**Requirement**. Using the records below, repeat exactly the lines from the one holding "Fields on a" through the one holding "Atoms on it: Ru", both ends included, and no others.

** The data follows **
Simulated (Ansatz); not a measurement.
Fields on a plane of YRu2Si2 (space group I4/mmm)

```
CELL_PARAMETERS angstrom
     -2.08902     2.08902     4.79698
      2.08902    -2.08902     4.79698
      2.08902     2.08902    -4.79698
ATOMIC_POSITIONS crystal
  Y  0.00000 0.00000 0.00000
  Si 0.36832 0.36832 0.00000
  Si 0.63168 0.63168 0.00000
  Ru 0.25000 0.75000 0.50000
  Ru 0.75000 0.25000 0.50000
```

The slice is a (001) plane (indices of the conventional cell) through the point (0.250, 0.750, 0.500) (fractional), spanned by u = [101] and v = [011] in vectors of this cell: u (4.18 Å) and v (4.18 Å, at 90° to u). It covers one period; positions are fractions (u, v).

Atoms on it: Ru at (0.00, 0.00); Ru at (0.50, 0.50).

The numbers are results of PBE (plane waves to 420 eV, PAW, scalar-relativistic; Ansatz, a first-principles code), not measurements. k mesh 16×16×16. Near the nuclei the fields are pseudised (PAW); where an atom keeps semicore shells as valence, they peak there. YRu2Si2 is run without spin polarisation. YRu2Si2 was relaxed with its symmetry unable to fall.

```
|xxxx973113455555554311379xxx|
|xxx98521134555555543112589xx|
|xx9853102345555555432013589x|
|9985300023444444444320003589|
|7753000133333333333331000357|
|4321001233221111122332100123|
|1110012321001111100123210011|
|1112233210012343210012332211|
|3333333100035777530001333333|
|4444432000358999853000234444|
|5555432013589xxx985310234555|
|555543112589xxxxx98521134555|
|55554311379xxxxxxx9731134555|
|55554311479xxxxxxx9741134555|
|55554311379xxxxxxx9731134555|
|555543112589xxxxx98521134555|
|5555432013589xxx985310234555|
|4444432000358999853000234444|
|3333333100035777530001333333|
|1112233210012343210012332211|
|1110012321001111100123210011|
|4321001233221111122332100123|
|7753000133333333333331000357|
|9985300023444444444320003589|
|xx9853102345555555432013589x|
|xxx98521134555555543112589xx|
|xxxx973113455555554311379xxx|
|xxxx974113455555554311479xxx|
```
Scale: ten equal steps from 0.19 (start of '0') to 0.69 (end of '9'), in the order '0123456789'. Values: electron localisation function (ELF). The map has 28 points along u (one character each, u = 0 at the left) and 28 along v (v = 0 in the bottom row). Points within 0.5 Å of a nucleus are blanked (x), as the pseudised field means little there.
** End of The data **

**Answer space**.
Fields on a plane of YRu2Si2 (space group I4/mmm)

```
CELL_PARAMETERS angstrom
     -2.08902     2.08902     4.79698
      2.08902    -2.08902     4.79698
      2.08902     2.08902    -4.79698
ATOMIC_POSITIONS crystal
  Y  0.00000 0.00000 0.00000
  Si 0.36832 0.36832 0.00000
  Si 0.63168 0.63168 0.00000
  Ru 0.25000 0.75000 0.50000
  Ru 0.75000 0.25000 0.50000
```

The slice is a (001) plane (indices of the conventional cell) through the point (0.250, 0.750, 0.500) (fractional), spanned by u = [101] and v = [011] in vectors of this cell: u (4.18 Å) and v (4.18 Å, at 90° to u). It covers one period; positions are fractions (u, v).

Atoms on it: Ru at (0.00, 0.00); Ru at (0.50, 0.50).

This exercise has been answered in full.